◆ Record extracts ◆
-------------------------

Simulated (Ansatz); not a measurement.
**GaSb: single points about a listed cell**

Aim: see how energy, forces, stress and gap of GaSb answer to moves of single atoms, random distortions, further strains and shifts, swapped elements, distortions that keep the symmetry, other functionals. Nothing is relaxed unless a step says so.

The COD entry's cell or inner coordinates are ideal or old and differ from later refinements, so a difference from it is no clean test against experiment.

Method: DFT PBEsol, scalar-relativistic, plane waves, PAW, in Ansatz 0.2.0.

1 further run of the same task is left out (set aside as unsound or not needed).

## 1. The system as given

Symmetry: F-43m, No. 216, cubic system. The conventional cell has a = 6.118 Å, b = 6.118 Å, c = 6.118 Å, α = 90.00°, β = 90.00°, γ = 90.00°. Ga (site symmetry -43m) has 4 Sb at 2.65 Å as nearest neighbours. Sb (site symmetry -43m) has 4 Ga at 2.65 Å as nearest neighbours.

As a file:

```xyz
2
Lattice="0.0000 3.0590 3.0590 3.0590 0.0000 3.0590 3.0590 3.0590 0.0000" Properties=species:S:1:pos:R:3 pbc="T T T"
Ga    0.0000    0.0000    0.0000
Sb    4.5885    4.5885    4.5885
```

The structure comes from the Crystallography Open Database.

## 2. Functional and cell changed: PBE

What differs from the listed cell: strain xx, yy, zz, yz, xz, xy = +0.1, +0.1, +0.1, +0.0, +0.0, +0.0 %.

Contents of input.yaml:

-------------------------

◆ Exercise ◆
From the first line of the entries above to the line with "What differs from", please return every line exactly, keeping both ends.

◆ Response ◆
Simulated (Ansatz); not a measurement.
**GaSb: single points about a listed cell**

Aim: see how energy, forces, stress and gap of GaSb answer to moves of single atoms, random distortions, further strains and shifts, swapped elements, distortions that keep the symmetry, other functionals. Nothing is relaxed unless a step says so.

The COD entry's cell or inner coordinates are ideal or old and differ from later refinements, so a difference from it is no clean test against experiment.

Method: DFT PBEsol, scalar-relativistic, plane waves, PAW, in Ansatz 0.2.0.

1 further run of the same task is left out (set aside as unsound or not needed).

## 1. The system as given

Symmetry: F-43m, No. 216, cubic system. The conventional cell has a = 6.118 Å, b = 6.118 Å, c = 6.118 Å, α = 90.00°, β = 90.00°, γ = 90.00°. Ga (site symmetry -43m) has 4 Sb at 2.65 Å as nearest neighbours. Sb (site symmetry -43m) has 4 Ga at 2.65 Å as nearest neighbours.

As a file:

```xyz
2
Lattice="0.0000 3.0590 3.0590 3.0590 0.0000 3.0590 3.0590 3.0590 0.0000" Properties=species:S:1:pos:R:3 pbc="T T T"
Ga    0.0000    0.0000    0.0000
Sb    4.5885    4.5885    4.5885
```

The structure comes from the Crystallography Open Database.

## 2. Functional and cell changed: PBE

What differs from the listed cell: strain xx, yy, zz, yz, xz, xy = +0.1, +0.1, +0.1, +0.0, +0.0, +0.0 %.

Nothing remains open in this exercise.